*Task item*.
Copy the lines exactly as they appear, starting with the first line of the records and ending with the line that contains "# Isomers of".

Source information section start

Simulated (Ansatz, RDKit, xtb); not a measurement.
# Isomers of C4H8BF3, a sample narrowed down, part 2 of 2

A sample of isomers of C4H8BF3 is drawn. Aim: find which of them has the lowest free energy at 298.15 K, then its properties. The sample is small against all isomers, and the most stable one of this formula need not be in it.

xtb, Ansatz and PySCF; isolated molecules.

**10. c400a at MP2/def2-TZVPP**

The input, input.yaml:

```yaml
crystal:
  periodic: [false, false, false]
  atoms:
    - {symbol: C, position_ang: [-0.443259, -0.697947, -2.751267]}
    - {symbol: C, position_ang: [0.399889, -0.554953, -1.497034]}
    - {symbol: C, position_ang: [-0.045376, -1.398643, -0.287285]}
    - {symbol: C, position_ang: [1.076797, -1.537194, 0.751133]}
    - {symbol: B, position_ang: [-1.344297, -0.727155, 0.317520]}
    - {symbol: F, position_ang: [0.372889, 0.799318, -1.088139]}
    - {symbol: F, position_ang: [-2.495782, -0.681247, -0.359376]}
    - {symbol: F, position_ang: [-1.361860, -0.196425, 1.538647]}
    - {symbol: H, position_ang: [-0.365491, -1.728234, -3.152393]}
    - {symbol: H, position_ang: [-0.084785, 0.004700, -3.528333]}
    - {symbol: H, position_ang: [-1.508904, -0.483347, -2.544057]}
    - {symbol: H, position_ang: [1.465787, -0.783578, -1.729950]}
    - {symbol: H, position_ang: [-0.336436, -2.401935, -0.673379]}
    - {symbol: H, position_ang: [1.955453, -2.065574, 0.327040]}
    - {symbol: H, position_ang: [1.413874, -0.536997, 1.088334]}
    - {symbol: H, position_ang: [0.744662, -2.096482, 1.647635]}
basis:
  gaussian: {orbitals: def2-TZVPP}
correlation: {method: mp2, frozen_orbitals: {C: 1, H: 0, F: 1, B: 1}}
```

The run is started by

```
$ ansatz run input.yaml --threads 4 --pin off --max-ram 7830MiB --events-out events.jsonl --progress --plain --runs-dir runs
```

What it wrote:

Source information section end

*Response box*.
Simulated (Ansatz, RDKit, xtb); not a measurement.
# Isomers of C4H8BF3, a sample narrowed down, part 2 of 2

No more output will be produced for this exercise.